Provided information –
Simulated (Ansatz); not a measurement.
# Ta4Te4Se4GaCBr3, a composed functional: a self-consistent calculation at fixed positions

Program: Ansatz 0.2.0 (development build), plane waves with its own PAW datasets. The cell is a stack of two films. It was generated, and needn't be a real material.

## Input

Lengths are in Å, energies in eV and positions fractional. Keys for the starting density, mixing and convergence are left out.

Required action –
When copying the data above, keep every line exactly as written.

Worked solution –
Simulated (Ansatz); not a measurement.
# Ta4Te4Se4GaCBr3, a composed functional: a self-consistent calculation at fixed positions

Program: Ansatz 0.2.0 (development build), plane waves with its own PAW datasets. The cell is a stack of two films. It was generated, and needn't be a real material.

## Input

Lengths are in Å, energies in eV and positions fractional. Keys for the starting density, mixing and convergence are left out.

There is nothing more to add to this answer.